Information supplied >>
============

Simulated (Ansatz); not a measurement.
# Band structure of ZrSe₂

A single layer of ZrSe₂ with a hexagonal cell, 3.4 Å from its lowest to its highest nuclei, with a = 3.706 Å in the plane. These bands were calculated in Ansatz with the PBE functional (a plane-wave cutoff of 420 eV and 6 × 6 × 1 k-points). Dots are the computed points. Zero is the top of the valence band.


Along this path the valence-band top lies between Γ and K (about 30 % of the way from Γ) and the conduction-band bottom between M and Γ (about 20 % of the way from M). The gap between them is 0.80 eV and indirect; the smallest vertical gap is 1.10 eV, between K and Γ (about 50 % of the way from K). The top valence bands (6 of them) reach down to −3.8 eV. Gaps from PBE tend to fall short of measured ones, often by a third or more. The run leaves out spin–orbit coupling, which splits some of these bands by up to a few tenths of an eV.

============

Work task >> The records above should be transcribed in full, with no differences.

Written reply >>
Simulated (Ansatz); not a measurement.
# Band structure of ZrSe₂

A single layer of ZrSe₂ with a hexagonal cell, 3.4 Å from its lowest to its highest nuclei, with a = 3.706 Å in the plane. These bands were calculated in Ansatz with the PBE functional (a plane-wave cutoff of 420 eV and 6 × 6 × 1 k-points). Dots are the computed points. Zero is the top of the valence band.


Along this path the valence-band top lies between Γ and K (about 30 % of the way from Γ) and the conduction-band bottom between M and Γ (about 20 % of the way from M). The gap between them is 0.80 eV and indirect; the smallest vertical gap is 1.10 eV, between K and Γ (about 50 % of the way from K). The top valence bands (6 of them) reach down to −3.8 eV. Gaps from PBE tend to fall short of measured ones, often by a third or more. The run leaves out spin–orbit coupling, which splits some of these bands by up to a few tenths of an eV.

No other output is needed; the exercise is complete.